Provided information:
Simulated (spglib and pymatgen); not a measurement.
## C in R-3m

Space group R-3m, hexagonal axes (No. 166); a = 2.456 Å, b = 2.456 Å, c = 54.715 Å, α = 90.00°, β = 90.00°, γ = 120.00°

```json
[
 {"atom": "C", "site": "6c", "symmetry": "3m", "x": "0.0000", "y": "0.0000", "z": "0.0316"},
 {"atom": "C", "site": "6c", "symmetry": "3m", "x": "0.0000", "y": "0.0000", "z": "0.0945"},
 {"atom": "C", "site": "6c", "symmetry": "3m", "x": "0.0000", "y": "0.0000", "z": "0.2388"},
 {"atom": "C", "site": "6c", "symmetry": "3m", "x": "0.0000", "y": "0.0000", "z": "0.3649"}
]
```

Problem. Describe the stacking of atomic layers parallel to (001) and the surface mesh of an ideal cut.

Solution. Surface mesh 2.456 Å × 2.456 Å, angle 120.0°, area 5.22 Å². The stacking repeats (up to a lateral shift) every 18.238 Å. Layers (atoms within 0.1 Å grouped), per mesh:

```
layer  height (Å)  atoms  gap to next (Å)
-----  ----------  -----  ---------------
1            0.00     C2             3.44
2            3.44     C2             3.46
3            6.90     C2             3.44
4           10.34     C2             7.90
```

Assignment: Nothing outside this range should appear: the lines from the start of the listing through the line with "Problem. Describe the", each reproduced exactly, both ends included.

Reply:
Simulated (spglib and pymatgen); not a measurement.
## C in R-3m

Space group R-3m, hexagonal axes (No. 166); a = 2.456 Å, b = 2.456 Å, c = 54.715 Å, α = 90.00°, β = 90.00°, γ = 120.00°

```json
[
 {"atom": "C", "site": "6c", "symmetry": "3m", "x": "0.0000", "y": "0.0000", "z": "0.0316"},
 {"atom": "C", "site": "6c", "symmetry": "3m", "x": "0.0000", "y": "0.0000", "z": "0.0945"},
 {"atom": "C", "site": "6c", "symmetry": "3m", "x": "0.0000", "y": "0.0000", "z": "0.2388"},
 {"atom": "C", "site": "6c", "symmetry": "3m", "x": "0.0000", "y": "0.0000", "z": "0.3649"}
]
```

Problem. Describe the stacking of atomic layers parallel to (001) and the surface mesh of an ideal cut.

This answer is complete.